* _DATA_:
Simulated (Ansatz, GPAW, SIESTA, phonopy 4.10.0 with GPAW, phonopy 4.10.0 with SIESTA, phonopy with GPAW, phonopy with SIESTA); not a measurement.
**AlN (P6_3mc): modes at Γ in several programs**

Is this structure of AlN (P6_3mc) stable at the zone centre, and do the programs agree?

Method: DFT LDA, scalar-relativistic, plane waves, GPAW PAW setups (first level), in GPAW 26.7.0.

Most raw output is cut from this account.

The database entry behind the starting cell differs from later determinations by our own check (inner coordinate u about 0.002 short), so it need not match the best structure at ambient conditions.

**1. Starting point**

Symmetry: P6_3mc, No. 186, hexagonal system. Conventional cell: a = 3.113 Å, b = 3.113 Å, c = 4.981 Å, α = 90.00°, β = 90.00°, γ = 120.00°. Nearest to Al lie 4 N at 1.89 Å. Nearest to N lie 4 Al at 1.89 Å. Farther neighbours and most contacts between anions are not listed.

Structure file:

* _TASK ITEM_: Word for word, transcribe each of the entries above.

* _EXERCISE OUTPUT_:
Simulated (Ansatz, GPAW, SIESTA, phonopy 4.10.0 with GPAW, phonopy 4.10.0 with SIESTA, phonopy with GPAW, phonopy with SIESTA); not a measurement.
**AlN (P6_3mc): modes at Γ in several programs**

Is this structure of AlN (P6_3mc) stable at the zone centre, and do the programs agree?

Method: DFT LDA, scalar-relativistic, plane waves, GPAW PAW setups (first level), in GPAW 26.7.0.

Most raw output is cut from this account.

The database entry behind the starting cell differs from later determinations by our own check (inner coordinate u about 0.002 short), so it need not match the best structure at ambient conditions.

**1. Starting point**

Symmetry: P6_3mc, No. 186, hexagonal system. Conventional cell: a = 3.113 Å, b = 3.113 Å, c = 4.981 Å, α = 90.00°, β = 90.00°, γ = 120.00°. Nearest to Al lie 4 N at 1.89 Å. Nearest to N lie 4 Al at 1.89 Å. Farther neighbours and most contacts between anions are not listed.

Structure file:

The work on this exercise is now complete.